Produce an exact copy of the lines below, starting at the first and ending with the line containing "30.59 | 7.4 |".

======== SUPPLIED INFORMATION ========
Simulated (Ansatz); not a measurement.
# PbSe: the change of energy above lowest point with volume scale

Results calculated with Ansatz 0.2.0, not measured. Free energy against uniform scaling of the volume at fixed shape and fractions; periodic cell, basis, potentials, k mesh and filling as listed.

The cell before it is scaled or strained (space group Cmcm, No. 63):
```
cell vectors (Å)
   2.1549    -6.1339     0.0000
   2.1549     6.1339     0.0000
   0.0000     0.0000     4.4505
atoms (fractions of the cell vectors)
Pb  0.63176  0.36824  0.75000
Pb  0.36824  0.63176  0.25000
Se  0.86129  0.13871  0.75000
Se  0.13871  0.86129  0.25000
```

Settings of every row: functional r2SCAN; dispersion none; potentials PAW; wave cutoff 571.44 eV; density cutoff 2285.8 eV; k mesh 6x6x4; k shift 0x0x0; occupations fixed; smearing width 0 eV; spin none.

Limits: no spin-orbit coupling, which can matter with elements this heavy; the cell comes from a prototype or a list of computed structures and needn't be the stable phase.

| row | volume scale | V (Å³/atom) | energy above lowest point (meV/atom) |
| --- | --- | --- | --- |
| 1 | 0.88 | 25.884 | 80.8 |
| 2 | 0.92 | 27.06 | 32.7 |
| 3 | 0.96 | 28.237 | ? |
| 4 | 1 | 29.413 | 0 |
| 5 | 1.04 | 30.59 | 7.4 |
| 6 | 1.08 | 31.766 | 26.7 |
========

EXERCISE OUTPUT:
Simulated (Ansatz); not a measurement.
# PbSe: the change of energy above lowest point with volume scale

Results calculated with Ansatz 0.2.0, not measured. Free energy against uniform scaling of the volume at fixed shape and fractions; periodic cell, basis, potentials, k mesh and filling as listed.

The cell before it is scaled or strained (space group Cmcm, No. 63):
```
cell vectors (Å)
   2.1549    -6.1339     0.0000
   2.1549     6.1339     0.0000
   0.0000     0.0000     4.4505
atoms (fractions of the cell vectors)
Pb  0.63176  0.36824  0.75000
Pb  0.36824  0.63176  0.25000
Se  0.86129  0.13871  0.75000
Se  0.13871  0.86129  0.25000
```

Settings of every row: functional r2SCAN; dispersion none; potentials PAW; wave cutoff 571.44 eV; density cutoff 2285.8 eV; k mesh 6x6x4; k shift 0x0x0; occupations fixed; smearing width 0 eV; spin none.

Limits: no spin-orbit coupling, which can matter with elements this heavy; the cell comes from a prototype or a list of computed structures and needn't be the stable phase.

| row | volume scale | V (Å³/atom) | energy above lowest point (meV/atom) |
| --- | --- | --- | --- |
| 1 | 0.88 | 25.884 | 80.8 |
| 2 | 0.92 | 27.06 | 32.7 |
| 3 | 0.96 | 28.237 | ? |
| 4 | 1 | 29.413 | 0 |
| 5 | 1.04 | 30.59 | 7.4 |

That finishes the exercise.